== Segment start ==
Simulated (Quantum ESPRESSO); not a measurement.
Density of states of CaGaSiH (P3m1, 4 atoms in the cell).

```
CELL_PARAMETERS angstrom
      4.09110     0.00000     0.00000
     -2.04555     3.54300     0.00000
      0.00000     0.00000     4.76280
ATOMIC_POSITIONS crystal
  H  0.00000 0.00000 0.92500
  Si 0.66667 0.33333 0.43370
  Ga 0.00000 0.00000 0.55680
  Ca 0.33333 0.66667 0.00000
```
== Segment end ==

**Work item**
Exactly as they appear, restate all of the entries.

**Result**
Simulated (Quantum ESPRESSO); not a measurement.
Density of states of CaGaSiH (P3m1, 4 atoms in the cell).

```
CELL_PARAMETERS angstrom
      4.09110     0.00000     0.00000
     -2.04555     3.54300     0.00000
      0.00000     0.00000     4.76280
ATOMIC_POSITIONS crystal
  H  0.00000 0.00000 0.92500
  Si 0.66667 0.33333 0.43370
  Ga 0.00000 0.00000 0.55680
  Ca 0.33333 0.66667 0.00000
```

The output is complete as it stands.